**Work instruction:** Reproduce every line of the material, exactly as given.

╔══

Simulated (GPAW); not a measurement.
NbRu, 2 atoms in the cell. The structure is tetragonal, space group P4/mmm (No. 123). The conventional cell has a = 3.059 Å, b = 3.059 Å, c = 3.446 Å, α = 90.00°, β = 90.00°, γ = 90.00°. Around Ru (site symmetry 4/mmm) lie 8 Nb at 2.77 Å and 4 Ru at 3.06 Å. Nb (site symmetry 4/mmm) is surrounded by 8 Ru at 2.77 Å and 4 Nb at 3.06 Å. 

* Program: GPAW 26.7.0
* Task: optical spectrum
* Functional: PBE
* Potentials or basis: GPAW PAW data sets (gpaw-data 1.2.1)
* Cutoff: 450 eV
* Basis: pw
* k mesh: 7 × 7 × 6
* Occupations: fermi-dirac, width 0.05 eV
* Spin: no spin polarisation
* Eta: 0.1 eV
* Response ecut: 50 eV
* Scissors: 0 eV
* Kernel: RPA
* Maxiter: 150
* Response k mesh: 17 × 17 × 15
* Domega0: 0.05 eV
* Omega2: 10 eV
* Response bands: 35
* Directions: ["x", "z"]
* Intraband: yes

╚══

**Expected answer:**
Simulated (GPAW); not a measurement.
NbRu, 2 atoms in the cell. The structure is tetragonal, space group P4/mmm (No. 123). The conventional cell has a = 3.059 Å, b = 3.059 Å, c = 3.446 Å, α = 90.00°, β = 90.00°, γ = 90.00°. Around Ru (site symmetry 4/mmm) lie 8 Nb at 2.77 Å and 4 Ru at 3.06 Å. Nb (site symmetry 4/mmm) is surrounded by 8 Ru at 2.77 Å and 4 Nb at 3.06 Å. 

* Program: GPAW 26.7.0
* Task: optical spectrum
* Functional: PBE
* Potentials or basis: GPAW PAW data sets (gpaw-data 1.2.1)
* Cutoff: 450 eV
* Basis: pw
* k mesh: 7 × 7 × 6
* Occupations: fermi-dirac, width 0.05 eV
* Spin: no spin polarisation
* Eta: 0.1 eV
* Response ecut: 50 eV
* Scissors: 0 eV
* Kernel: RPA
* Maxiter: 150
* Response k mesh: 17 × 17 × 15
* Domega0: 0.05 eV
* Omega2: 10 eV
* Response bands: 35
* Directions: ["x", "z"]
* Intraband: yes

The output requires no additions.